▶ **Provided records**:
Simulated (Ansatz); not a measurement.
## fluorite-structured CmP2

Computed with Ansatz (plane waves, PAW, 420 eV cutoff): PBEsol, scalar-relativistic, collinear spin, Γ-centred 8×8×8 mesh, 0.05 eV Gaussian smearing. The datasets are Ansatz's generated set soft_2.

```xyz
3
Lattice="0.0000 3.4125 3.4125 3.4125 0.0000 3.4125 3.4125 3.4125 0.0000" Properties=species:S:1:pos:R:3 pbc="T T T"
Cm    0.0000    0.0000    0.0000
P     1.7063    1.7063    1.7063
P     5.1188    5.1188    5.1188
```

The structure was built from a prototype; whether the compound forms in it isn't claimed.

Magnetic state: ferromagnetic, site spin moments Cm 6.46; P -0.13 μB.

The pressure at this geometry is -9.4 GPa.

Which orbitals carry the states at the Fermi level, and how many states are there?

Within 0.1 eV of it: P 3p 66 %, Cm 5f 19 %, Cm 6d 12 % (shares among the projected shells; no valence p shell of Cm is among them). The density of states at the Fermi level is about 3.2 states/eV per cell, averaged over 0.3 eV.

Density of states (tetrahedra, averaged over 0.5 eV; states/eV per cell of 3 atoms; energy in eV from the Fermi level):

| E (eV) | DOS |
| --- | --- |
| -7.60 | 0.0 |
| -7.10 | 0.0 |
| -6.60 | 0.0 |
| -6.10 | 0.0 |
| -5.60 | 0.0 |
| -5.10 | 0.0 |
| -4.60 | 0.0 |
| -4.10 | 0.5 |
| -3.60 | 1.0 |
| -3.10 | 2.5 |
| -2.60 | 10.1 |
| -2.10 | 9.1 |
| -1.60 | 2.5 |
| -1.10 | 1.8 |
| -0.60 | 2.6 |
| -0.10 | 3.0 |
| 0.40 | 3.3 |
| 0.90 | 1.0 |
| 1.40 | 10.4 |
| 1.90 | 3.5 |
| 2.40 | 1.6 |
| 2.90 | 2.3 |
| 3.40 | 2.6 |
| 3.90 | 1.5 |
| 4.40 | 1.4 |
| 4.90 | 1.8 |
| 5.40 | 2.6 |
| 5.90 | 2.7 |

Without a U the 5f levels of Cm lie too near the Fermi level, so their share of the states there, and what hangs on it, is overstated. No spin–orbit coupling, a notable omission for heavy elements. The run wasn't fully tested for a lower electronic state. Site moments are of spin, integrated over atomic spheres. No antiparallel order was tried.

▶ **Exercise**: Give again exactly, and only, the lines above starting at the one with "-5.10 | 0.0 |" and ending at the one with "5.90 | 2.7 |".

▶ **Task solution**:
| -5.10 | 0.0 |
| -4.60 | 0.0 |
| -4.10 | 0.5 |
| -3.60 | 1.0 |
| -3.10 | 2.5 |
| -2.60 | 10.1 |
| -2.10 | 9.1 |
| -1.60 | 2.5 |
| -1.10 | 1.8 |
| -0.60 | 2.6 |
| -0.10 | 3.0 |
| 0.40 | 3.3 |
| 0.90 | 1.0 |
| 1.40 | 10.4 |
| 1.90 | 3.5 |
| 2.40 | 1.6 |
| 2.90 | 2.3 |
| 3.40 | 2.6 |
| 3.90 | 1.5 |
| 4.40 | 1.4 |
| 4.90 | 1.8 |
| 5.40 | 2.6 |
| 5.90 | 2.7 |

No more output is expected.